▶ _Requirement_:
Beginning at the top of the material, repeat each line exactly, and stop once the line with "13 s | 0.91 |" has been written.

▶ _Provided material_:
┏━━
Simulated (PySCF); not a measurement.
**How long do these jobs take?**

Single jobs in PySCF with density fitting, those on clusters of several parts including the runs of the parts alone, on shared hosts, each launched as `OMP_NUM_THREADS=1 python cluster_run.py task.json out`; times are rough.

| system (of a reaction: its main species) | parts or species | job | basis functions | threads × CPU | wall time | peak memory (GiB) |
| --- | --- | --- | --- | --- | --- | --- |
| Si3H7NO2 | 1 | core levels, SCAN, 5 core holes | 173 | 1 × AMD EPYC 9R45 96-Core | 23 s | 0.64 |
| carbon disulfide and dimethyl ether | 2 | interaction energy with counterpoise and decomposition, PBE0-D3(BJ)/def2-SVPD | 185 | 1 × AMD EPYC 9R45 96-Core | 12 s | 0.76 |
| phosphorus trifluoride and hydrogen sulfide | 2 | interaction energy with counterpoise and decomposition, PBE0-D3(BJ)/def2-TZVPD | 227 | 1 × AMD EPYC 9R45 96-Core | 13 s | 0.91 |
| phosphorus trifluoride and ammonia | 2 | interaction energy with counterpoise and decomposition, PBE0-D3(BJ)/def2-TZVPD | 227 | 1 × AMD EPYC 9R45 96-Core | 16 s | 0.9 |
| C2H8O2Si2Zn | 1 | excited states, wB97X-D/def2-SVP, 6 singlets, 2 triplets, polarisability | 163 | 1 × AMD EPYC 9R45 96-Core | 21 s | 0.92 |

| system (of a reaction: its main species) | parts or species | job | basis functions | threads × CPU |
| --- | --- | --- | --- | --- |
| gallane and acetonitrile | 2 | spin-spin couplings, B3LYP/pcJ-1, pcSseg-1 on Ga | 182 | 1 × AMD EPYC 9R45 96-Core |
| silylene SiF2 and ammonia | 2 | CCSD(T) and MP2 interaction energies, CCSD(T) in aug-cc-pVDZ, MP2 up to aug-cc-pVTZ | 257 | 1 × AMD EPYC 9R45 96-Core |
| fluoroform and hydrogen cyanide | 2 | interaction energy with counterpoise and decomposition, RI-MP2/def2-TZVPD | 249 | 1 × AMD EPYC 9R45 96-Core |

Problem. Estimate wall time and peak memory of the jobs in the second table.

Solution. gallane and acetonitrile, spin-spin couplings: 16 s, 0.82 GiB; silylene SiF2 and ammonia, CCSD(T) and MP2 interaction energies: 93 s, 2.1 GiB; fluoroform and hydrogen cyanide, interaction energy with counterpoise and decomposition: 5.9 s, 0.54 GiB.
┗━━

▶ _Expected answer_:
Simulated (PySCF); not a measurement.
**How long do these jobs take?**

Single jobs in PySCF with density fitting, those on clusters of several parts including the runs of the parts alone, on shared hosts, each launched as `OMP_NUM_THREADS=1 python cluster_run.py task.json out`; times are rough.

| system (of a reaction: its main species) | parts or species | job | basis functions | threads × CPU | wall time | peak memory (GiB) |
| --- | --- | --- | --- | --- | --- | --- |
| Si3H7NO2 | 1 | core levels, SCAN, 5 core holes | 173 | 1 × AMD EPYC 9R45 96-Core | 23 s | 0.64 |
| carbon disulfide and dimethyl ether | 2 | interaction energy with counterpoise and decomposition, PBE0-D3(BJ)/def2-SVPD | 185 | 1 × AMD EPYC 9R45 96-Core | 12 s | 0.76 |
| phosphorus trifluoride and hydrogen sulfide | 2 | interaction energy with counterpoise and decomposition, PBE0-D3(BJ)/def2-TZVPD | 227 | 1 × AMD EPYC 9R45 96-Core | 13 s | 0.91 |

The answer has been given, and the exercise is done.